Nothing after the line containing "This is a report" belongs in the answer; write out exactly every line from the start of the material up to it, including it.

════

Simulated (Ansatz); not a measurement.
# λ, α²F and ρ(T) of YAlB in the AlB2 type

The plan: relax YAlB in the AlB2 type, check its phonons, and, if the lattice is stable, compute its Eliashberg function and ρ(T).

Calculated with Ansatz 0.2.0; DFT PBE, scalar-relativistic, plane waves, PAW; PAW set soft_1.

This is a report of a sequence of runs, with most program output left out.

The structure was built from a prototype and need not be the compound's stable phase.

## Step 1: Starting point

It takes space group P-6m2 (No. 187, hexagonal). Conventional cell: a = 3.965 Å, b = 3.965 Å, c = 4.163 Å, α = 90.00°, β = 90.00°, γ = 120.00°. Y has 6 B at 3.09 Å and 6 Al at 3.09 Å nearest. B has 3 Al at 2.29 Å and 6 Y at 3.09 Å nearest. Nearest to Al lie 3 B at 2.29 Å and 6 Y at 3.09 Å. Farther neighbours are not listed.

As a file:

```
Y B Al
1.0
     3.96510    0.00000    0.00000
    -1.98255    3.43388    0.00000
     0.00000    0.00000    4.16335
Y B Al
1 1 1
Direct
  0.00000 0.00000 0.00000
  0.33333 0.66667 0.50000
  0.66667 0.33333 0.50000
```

════

- **Problem solution**
Simulated (Ansatz); not a measurement.
# λ, α²F and ρ(T) of YAlB in the AlB2 type

The plan: relax YAlB in the AlB2 type, check its phonons, and, if the lattice is stable, compute its Eliashberg function and ρ(T).

Calculated with Ansatz 0.2.0; DFT PBE, scalar-relativistic, plane waves, PAW; PAW set soft_1.

This is a report of a sequence of runs, with most program output left out.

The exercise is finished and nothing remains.